- EXTRACTED MATERIAL -
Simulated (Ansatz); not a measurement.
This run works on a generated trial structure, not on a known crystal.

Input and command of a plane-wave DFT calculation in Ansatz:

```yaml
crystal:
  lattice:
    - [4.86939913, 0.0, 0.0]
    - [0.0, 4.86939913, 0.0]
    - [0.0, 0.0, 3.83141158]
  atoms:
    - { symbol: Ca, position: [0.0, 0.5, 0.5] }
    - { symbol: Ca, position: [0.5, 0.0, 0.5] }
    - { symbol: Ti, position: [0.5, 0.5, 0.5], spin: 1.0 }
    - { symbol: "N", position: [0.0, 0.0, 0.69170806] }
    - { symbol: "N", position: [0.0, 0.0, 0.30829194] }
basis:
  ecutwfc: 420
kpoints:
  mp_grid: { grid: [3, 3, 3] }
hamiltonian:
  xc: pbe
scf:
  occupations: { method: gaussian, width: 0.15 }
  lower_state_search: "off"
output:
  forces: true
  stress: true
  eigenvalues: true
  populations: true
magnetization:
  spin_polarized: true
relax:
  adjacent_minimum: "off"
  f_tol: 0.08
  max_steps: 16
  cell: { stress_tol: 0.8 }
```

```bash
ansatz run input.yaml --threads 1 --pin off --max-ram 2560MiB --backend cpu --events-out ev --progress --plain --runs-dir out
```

- TASK ITEM -
Would you transcribe the records above exactly, leaving nothing out?

- SOLUTION -
Simulated (Ansatz); not a measurement.
This run works on a generated trial structure, not on a known crystal.

Input and command of a plane-wave DFT calculation in Ansatz:

```yaml
crystal:
  lattice:
    - [4.86939913, 0.0, 0.0]
    - [0.0, 4.86939913, 0.0]
    - [0.0, 0.0, 3.83141158]
  atoms:
    - { symbol: Ca, position: [0.0, 0.5, 0.5] }
    - { symbol: Ca, position: [0.5, 0.0, 0.5] }
    - { symbol: Ti, position: [0.5, 0.5, 0.5], spin: 1.0 }
    - { symbol: "N", position: [0.0, 0.0, 0.69170806] }
    - { symbol: "N", position: [0.0, 0.0, 0.30829194] }
basis:
  ecutwfc: 420
kpoints:
  mp_grid: { grid: [3, 3, 3] }
hamiltonian:
  xc: pbe
scf:
  occupations: { method: gaussian, width: 0.15 }
  lower_state_search: "off"
output:
  forces: true
  stress: true
  eigenvalues: true
  populations: true
magnetization:
  spin_polarized: true
relax:
  adjacent_minimum: "off"
  f_tol: 0.08
  max_steps: 16
  cell: { stress_tol: 0.8 }
```

```bash
ansatz run input.yaml --threads 1 --pin off --max-ram 2560MiB --backend cpu --events-out ev --progress --plain --runs-dir out
```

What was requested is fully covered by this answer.